GIVEN INFORMATION:
[Start of section]
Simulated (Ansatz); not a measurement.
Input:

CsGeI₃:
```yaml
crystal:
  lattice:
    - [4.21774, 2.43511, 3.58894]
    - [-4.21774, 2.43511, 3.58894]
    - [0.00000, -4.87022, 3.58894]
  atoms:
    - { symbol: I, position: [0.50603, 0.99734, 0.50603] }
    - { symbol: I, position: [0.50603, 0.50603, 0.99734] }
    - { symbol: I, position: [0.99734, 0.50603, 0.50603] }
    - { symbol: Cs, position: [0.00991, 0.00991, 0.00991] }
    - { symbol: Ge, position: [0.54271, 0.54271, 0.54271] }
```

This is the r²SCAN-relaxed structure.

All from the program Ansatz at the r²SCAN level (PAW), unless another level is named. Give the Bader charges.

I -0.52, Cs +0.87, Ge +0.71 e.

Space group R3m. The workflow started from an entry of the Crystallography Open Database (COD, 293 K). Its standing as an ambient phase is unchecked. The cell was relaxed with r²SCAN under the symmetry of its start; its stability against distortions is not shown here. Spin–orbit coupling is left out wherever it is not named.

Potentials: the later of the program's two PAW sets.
[End of section]

BRIEF: Transcribe, word for word, the data above from its first line through the line with "Space group R3m.", and include nothing else.

EXERCISE SOLUTION:
Simulated (Ansatz); not a measurement.
Input:

CsGeI₃:
```yaml
crystal:
  lattice:
    - [4.21774, 2.43511, 3.58894]
    - [-4.21774, 2.43511, 3.58894]
    - [0.00000, -4.87022, 3.58894]
  atoms:
    - { symbol: I, position: [0.50603, 0.99734, 0.50603] }
    - { symbol: I, position: [0.50603, 0.50603, 0.99734] }
    - { symbol: I, position: [0.99734, 0.50603, 0.50603] }
    - { symbol: Cs, position: [0.00991, 0.00991, 0.00991] }
    - { symbol: Ge, position: [0.54271, 0.54271, 0.54271] }
```

This is the r²SCAN-relaxed structure.

All from the program Ansatz at the r²SCAN level (PAW), unless another level is named. Give the Bader charges.

I -0.52, Cs +0.87, Ge +0.71 e.

Space group R3m. The workflow started from an entry of the Crystallography Open Database (COD, 293 K). Its standing as an ambient phase is unchecked. The cell was relaxed with r²SCAN under the symmetry of its start; its stability against distortions is not shown here. Spin–orbit coupling is left out wherever it is not named.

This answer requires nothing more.